### REQUIRED ACTION:
Print the full listing below exactly, keeping every character as it stands.

>>>

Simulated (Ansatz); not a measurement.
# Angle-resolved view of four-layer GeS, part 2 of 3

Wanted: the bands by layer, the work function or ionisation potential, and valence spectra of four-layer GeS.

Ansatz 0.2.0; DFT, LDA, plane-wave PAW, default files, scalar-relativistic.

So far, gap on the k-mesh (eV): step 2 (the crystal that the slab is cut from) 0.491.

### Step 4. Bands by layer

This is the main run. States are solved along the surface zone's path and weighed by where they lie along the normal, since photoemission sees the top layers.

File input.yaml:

<<<

### EXERCISE ANSWER:
Simulated (Ansatz); not a measurement.
# Angle-resolved view of four-layer GeS, part 2 of 3

Wanted: the bands by layer, the work function or ionisation potential, and valence spectra of four-layer GeS.

Ansatz 0.2.0; DFT, LDA, plane-wave PAW, default files, scalar-relativistic.

So far, gap on the k-mesh (eV): step 2 (the crystal that the slab is cut from) 0.491.

### Step 4. Bands by layer

This is the main run. States are solved along the surface zone's path and weighed by where they lie along the normal, since photoemission sees the top layers.

File input.yaml:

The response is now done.